Assignment: Output, without any change, the listing below from its opening line up to and including the line with "# BiBrO: electron bands".

Material supplied:
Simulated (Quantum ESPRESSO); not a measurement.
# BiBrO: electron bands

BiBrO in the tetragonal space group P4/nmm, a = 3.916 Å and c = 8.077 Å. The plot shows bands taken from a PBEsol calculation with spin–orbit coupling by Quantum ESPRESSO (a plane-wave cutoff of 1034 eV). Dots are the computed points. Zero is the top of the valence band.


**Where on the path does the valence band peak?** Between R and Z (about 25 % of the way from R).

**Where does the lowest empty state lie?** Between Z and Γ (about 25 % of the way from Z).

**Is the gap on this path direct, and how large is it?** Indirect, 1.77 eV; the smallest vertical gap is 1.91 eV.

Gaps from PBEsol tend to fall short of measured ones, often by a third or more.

Problem solution:
Simulated (Quantum ESPRESSO); not a measurement.
# BiBrO: electron bands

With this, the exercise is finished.